* **EXERCISE**
Give back every entry, copied exactly.

* **EXTRACTED ENTRIES**
--
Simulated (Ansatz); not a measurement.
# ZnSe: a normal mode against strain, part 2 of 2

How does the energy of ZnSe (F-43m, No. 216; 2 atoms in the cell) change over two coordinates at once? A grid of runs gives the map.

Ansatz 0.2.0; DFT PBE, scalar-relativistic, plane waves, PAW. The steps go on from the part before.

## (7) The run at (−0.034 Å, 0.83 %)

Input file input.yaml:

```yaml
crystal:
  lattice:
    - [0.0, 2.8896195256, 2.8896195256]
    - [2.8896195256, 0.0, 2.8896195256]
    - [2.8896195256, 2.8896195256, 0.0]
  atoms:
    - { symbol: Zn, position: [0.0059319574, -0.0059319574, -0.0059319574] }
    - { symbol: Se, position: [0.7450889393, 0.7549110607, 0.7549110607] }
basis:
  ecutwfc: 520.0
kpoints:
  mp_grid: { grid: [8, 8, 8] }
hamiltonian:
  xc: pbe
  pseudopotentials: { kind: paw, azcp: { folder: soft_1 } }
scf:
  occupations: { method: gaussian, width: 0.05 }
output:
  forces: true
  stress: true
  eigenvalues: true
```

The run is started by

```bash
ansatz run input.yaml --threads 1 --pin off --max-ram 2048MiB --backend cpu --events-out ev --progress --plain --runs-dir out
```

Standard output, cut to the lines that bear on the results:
--

* **TASK RESPONSE**
Simulated (Ansatz); not a measurement.
# ZnSe: a normal mode against strain, part 2 of 2

How does the energy of ZnSe (F-43m, No. 216; 2 atoms in the cell) change over two coordinates at once? A grid of runs gives the map.

Ansatz 0.2.0; DFT PBE, scalar-relativistic, plane waves, PAW. The steps go on from the part before.

## (7) The run at (−0.034 Å, 0.83 %)

Input file input.yaml:

```yaml
crystal:
  lattice:
    - [0.0, 2.8896195256, 2.8896195256]
    - [2.8896195256, 0.0, 2.8896195256]
    - [2.8896195256, 2.8896195256, 0.0]
  atoms:
    - { symbol: Zn, position: [0.0059319574, -0.0059319574, -0.0059319574] }
    - { symbol: Se, position: [0.7450889393, 0.7549110607, 0.7549110607] }
basis:
  ecutwfc: 520.0
kpoints:
  mp_grid: { grid: [8, 8, 8] }
hamiltonian:
  xc: pbe
  pseudopotentials: { kind: paw, azcp: { folder: soft_1 } }
scf:
  occupations: { method: gaussian, width: 0.05 }
output:
  forces: true
  stress: true
  eigenvalues: true
```

The run is started by

```bash
ansatz run input.yaml --threads 1 --pin off --max-ram 2048MiB --backend cpu --events-out ev --progress --plain --runs-dir out
```

Standard output, cut to the lines that bear on the results:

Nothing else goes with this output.